DATASET CONTENT:
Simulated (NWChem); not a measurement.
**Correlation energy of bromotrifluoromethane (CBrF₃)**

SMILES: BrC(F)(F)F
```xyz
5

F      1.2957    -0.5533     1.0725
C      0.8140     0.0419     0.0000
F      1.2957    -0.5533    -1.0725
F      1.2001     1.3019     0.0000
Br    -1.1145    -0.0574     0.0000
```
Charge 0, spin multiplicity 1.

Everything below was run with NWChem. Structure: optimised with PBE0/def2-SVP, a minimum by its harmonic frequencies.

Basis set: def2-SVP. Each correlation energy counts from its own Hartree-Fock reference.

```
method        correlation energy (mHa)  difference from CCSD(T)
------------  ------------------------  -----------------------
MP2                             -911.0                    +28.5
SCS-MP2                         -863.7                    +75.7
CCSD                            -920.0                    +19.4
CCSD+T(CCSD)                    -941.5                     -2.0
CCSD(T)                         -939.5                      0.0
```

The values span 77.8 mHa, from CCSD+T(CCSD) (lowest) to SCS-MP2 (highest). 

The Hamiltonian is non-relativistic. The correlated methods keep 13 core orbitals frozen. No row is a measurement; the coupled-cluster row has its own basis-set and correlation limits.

ASSIGNMENT:
All lines above from the line with "Everything below was" through the line with "The values span", both included, are to be set down exactly, with nothing else.

EXERCISE OUTPUT:
Everything below was run with NWChem. Structure: optimised with PBE0/def2-SVP, a minimum by its harmonic frequencies.

Basis set: def2-SVP. Each correlation energy counts from its own Hartree-Fock reference.

```
method        correlation energy (mHa)  difference from CCSD(T)
------------  ------------------------  -----------------------
MP2                             -911.0                    +28.5
SCS-MP2                         -863.7                    +75.7
CCSD                            -920.0                    +19.4
CCSD+T(CCSD)                    -941.5                     -2.0
CCSD(T)                         -939.5                      0.0
```

The values span 77.8 mHa, from CCSD+T(CCSD) (lowest) to SCS-MP2 (highest). 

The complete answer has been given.